◆ **Listed records**
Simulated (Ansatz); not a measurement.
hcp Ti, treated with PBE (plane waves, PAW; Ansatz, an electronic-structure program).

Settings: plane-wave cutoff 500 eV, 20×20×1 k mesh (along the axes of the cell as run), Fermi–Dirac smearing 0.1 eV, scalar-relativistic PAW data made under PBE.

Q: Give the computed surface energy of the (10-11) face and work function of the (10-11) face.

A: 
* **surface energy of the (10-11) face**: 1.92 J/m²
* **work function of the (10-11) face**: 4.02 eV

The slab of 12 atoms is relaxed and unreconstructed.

◆ **Required action**
Repeat every line of the material exactly as given.

◆ **Answer box**
Simulated (Ansatz); not a measurement.
hcp Ti, treated with PBE (plane waves, PAW; Ansatz, an electronic-structure program).

Settings: plane-wave cutoff 500 eV, 20×20×1 k mesh (along the axes of the cell as run), Fermi–Dirac smearing 0.1 eV, scalar-relativistic PAW data made under PBE.

Q: Give the computed surface energy of the (10-11) face and work function of the (10-11) face.

A: 
* **surface energy of the (10-11) face**: 1.92 J/m²
* **work function of the (10-11) face**: 4.02 eV

The slab of 12 atoms is relaxed and unreconstructed.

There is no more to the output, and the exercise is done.